**Action item**
Only these lines are needed: the first line of the entries below through the line with "### Step 1. The structure to begin with", each returned exactly.

Top of Information shown

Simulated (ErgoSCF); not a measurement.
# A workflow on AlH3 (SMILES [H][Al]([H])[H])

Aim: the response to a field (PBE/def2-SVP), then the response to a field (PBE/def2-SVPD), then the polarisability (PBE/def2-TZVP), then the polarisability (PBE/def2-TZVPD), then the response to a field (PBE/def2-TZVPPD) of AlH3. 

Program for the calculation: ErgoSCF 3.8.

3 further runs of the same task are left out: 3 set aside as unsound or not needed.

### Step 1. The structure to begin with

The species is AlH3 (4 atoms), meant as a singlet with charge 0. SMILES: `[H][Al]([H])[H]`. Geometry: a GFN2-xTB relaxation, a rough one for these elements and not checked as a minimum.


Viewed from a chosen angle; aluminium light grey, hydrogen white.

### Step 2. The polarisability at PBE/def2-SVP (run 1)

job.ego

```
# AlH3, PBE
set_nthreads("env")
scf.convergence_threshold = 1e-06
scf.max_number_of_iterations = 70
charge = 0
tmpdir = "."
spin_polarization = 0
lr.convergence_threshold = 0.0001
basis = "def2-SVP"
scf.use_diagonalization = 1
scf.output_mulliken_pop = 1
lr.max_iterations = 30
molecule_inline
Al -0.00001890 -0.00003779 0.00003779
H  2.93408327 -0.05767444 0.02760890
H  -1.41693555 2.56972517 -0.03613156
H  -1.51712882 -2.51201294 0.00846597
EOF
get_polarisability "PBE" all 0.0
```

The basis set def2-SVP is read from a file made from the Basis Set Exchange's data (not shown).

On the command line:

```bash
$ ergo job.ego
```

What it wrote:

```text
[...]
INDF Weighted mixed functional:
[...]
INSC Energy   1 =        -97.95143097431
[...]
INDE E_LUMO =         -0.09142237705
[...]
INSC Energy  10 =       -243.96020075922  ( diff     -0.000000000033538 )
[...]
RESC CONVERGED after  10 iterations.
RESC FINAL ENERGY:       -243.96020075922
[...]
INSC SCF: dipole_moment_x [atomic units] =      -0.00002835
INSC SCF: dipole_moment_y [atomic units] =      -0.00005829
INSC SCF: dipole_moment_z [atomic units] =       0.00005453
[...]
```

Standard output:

Bottom of Information shown

**Exercise solution**
Simulated (ErgoSCF); not a measurement.
# A workflow on AlH3 (SMILES [H][Al]([H])[H])

Aim: the response to a field (PBE/def2-SVP), then the response to a field (PBE/def2-SVPD), then the polarisability (PBE/def2-TZVP), then the polarisability (PBE/def2-TZVPD), then the response to a field (PBE/def2-TZVPPD) of AlH3. 

Program for the calculation: ErgoSCF 3.8.

3 further runs of the same task are left out: 3 set aside as unsound or not needed.

### Step 1. The structure to begin with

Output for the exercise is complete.